For every record here, output an exact copy.

STUDY MATERIAL:
..............................

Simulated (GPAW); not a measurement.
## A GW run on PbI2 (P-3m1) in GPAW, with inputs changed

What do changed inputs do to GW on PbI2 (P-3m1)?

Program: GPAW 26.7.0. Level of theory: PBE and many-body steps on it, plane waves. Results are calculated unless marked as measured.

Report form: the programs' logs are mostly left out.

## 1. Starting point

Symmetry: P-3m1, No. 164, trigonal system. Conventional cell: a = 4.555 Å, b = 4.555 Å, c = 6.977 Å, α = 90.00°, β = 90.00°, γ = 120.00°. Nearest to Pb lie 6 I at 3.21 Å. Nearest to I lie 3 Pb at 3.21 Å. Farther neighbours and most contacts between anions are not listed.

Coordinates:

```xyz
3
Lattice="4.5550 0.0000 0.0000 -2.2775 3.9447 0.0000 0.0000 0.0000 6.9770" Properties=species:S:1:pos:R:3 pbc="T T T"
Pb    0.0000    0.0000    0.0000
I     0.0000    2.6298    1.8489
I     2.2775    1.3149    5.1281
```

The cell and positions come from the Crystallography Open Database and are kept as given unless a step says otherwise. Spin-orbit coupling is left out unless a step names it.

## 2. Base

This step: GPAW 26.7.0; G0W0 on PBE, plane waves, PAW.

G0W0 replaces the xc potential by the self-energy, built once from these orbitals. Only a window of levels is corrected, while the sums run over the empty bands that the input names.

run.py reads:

..............................

TASK OUTPUT:
Simulated (GPAW); not a measurement.
## A GW run on PbI2 (P-3m1) in GPAW, with inputs changed

What do changed inputs do to GW on PbI2 (P-3m1)?

Program: GPAW 26.7.0. Level of theory: PBE and many-body steps on it, plane waves. Results are calculated unless marked as measured.

Report form: the programs' logs are mostly left out.

## 1. Starting point

Symmetry: P-3m1, No. 164, trigonal system. Conventional cell: a = 4.555 Å, b = 4.555 Å, c = 6.977 Å, α = 90.00°, β = 90.00°, γ = 120.00°. Nearest to Pb lie 6 I at 3.21 Å. Nearest to I lie 3 Pb at 3.21 Å. Farther neighbours and most contacts between anions are not listed.

Coordinates:

```xyz
3
Lattice="4.5550 0.0000 0.0000 -2.2775 3.9447 0.0000 0.0000 0.0000 6.9770" Properties=species:S:1:pos:R:3 pbc="T T T"
Pb    0.0000    0.0000    0.0000
I     0.0000    2.6298    1.8489
I     2.2775    1.3149    5.1281
```

The cell and positions come from the Crystallography Open Database and are kept as given unless a step says otherwise. Spin-orbit coupling is left out unless a step names it.

## 2. Base

This step: GPAW 26.7.0; G0W0 on PBE, plane waves, PAW.

G0W0 replaces the xc potential by the self-energy, built once from these orbitals. Only a window of levels is corrected, while the sums run over the empty bands that the input names.

run.py reads:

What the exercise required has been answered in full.